── Excerpted data ──
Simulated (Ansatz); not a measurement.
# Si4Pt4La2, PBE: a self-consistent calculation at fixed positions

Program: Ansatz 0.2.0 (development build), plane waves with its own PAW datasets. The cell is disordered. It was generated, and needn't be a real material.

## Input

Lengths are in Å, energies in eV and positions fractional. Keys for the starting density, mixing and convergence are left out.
───

> Work order
Transcribe, exactly as written, all lines of the entries above from the first to the one containing "# Si4Pt4La2, PBE: a", and no more.

> Result
Simulated (Ansatz); not a measurement.
# Si4Pt4La2, PBE: a self-consistent calculation at fixed positions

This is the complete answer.